Provided records.
★ ★ ★ ★

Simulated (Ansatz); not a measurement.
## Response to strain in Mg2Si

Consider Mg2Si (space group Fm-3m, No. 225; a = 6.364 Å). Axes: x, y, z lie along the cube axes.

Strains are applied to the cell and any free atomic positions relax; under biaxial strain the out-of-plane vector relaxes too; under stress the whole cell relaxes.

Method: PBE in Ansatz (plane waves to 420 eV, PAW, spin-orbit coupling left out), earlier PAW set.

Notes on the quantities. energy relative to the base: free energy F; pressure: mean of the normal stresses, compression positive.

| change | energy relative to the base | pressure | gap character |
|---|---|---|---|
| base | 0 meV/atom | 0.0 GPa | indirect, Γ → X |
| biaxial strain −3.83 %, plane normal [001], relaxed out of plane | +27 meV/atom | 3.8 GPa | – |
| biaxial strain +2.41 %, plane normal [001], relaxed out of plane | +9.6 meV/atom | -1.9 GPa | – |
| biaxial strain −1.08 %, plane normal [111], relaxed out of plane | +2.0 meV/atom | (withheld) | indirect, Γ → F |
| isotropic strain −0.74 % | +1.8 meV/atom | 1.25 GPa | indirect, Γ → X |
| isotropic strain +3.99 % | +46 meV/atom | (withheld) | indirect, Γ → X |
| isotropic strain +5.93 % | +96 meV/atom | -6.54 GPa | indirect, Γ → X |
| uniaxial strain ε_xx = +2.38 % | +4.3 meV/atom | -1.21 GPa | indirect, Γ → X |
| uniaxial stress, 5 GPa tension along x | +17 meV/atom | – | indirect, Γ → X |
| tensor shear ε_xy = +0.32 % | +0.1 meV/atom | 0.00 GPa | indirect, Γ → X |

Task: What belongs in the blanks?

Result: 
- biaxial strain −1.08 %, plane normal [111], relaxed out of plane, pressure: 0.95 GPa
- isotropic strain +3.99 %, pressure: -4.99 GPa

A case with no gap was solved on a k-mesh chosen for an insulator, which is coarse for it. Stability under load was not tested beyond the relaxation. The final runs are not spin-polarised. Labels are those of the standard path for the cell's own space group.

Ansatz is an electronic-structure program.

★ ★ ★ ★

Assignment.
Where the data above reaches the line holding "Consider Mg2Si (space", begin printing, and stop after the line holding "Strains are applied". Each line must be reproduced exactly, with nothing else added.

Exercise output.
Consider Mg2Si (space group Fm-3m, No. 225; a = 6.364 Å). Axes: x, y, z lie along the cube axes.

Strains are applied to the cell and any free atomic positions relax; under biaxial strain the out-of-plane vector relaxes too; under stress the whole cell relaxes.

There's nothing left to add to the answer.